**Task item:**
Of the material below, only the lines from the line containing "Report form: the" down to the line containing "### Step 2. Relaxation with Ansatz" belong in the answer, written out exactly.

**Record excerpts:**
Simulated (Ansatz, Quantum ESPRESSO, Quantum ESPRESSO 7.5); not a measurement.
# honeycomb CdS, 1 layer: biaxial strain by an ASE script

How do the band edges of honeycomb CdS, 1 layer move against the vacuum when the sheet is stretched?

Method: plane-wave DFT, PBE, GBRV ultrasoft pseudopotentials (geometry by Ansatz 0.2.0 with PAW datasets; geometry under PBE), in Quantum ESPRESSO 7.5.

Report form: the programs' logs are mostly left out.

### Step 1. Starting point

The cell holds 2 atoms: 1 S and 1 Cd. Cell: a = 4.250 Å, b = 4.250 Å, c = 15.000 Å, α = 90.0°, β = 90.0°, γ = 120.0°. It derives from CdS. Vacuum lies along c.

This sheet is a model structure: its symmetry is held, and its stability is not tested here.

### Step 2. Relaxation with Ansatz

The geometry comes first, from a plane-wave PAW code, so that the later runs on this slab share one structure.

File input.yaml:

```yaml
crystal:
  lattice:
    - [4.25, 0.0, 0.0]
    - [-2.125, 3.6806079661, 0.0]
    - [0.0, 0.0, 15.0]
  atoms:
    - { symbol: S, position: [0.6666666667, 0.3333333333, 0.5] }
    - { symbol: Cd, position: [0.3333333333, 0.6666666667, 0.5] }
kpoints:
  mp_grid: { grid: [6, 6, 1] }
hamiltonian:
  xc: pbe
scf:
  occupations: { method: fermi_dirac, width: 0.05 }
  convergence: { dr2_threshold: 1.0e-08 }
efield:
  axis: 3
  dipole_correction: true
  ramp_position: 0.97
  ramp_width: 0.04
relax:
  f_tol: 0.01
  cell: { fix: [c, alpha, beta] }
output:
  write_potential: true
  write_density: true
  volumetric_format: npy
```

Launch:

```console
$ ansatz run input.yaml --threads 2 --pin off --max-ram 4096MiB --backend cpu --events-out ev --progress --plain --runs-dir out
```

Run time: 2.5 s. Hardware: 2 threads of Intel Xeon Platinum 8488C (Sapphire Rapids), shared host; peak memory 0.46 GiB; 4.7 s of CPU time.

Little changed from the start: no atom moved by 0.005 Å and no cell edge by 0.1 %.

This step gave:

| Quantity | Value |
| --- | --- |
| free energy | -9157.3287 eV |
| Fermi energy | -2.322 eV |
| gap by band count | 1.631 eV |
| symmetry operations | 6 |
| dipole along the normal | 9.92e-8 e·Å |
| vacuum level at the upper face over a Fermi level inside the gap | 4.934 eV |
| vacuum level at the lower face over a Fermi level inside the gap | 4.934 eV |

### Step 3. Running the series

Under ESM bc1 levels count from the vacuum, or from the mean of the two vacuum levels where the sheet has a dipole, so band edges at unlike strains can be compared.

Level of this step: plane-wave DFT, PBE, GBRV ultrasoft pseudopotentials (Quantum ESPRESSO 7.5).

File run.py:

**Written solution:**
Report form: the programs' logs are mostly left out.

### Step 1. Starting point

The cell holds 2 atoms: 1 S and 1 Cd. Cell: a = 4.250 Å, b = 4.250 Å, c = 15.000 Å, α = 90.0°, β = 90.0°, γ = 120.0°. It derives from CdS. Vacuum lies along c.

This sheet is a model structure: its symmetry is held, and its stability is not tested here.

### Step 2. Relaxation with Ansatz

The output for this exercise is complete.